__Recorded data__

= Beginning of Section =

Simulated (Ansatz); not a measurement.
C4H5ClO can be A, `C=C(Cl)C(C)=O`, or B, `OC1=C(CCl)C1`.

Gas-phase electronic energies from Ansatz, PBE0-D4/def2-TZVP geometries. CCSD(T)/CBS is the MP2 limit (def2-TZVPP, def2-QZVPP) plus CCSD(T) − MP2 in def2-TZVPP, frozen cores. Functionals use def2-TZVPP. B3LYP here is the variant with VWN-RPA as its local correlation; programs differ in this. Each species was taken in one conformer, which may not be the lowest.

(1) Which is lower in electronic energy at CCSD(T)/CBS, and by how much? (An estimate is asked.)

= End of Section =

__Activity__
When answering, write out each of the lines above exactly as given.

__Your solution__
Simulated (Ansatz); not a measurement.
C4H5ClO can be A, `C=C(Cl)C(C)=O`, or B, `OC1=C(CCl)C1`.

Gas-phase electronic energies from Ansatz, PBE0-D4/def2-TZVP geometries. CCSD(T)/CBS is the MP2 limit (def2-TZVPP, def2-QZVPP) plus CCSD(T) − MP2 in def2-TZVPP, frozen cores. Functionals use def2-TZVPP. B3LYP here is the variant with VWN-RPA as its local correlation; programs differ in this. Each species was taken in one conformer, which may not be the lowest.

(1) Which is lower in electronic energy at CCSD(T)/CBS, and by how much? (An estimate is asked.)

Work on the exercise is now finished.